ACTION ITEM
The answer must consist of every record, printed exactly as it stands.

[INFORMATION SUPPLIED]

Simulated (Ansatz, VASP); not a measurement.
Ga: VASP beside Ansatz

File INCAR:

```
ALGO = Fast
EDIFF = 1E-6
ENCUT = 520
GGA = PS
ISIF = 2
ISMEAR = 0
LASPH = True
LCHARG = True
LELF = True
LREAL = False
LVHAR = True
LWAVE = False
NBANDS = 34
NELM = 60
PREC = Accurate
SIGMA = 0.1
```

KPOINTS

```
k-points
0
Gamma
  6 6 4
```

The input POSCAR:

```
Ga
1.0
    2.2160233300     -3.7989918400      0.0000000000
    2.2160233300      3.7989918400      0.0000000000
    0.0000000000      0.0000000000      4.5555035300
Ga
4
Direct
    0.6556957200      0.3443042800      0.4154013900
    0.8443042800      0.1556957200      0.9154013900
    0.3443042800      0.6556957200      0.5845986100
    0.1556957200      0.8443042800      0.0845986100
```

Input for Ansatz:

[/INFORMATION SUPPLIED]

RESPONSE
Simulated (Ansatz, VASP); not a measurement.
Ga: VASP beside Ansatz

File INCAR:

```
ALGO = Fast
EDIFF = 1E-6
ENCUT = 520
GGA = PS
ISIF = 2
ISMEAR = 0
LASPH = True
LCHARG = True
LELF = True
LREAL = False
LVHAR = True
LWAVE = False
NBANDS = 34
NELM = 60
PREC = Accurate
SIGMA = 0.1
```

KPOINTS

```
k-points
0
Gamma
  6 6 4
```

The input POSCAR:

```
Ga
1.0
    2.2160233300     -3.7989918400      0.0000000000
    2.2160233300      3.7989918400      0.0000000000
    0.0000000000      0.0000000000      4.5555035300
Ga
4
Direct
    0.6556957200      0.3443042800      0.4154013900
    0.8443042800      0.1556957200      0.9154013900
    0.3443042800      0.6556957200      0.5845986100
    0.1556957200      0.8443042800      0.0845986100
```

Input for Ansatz:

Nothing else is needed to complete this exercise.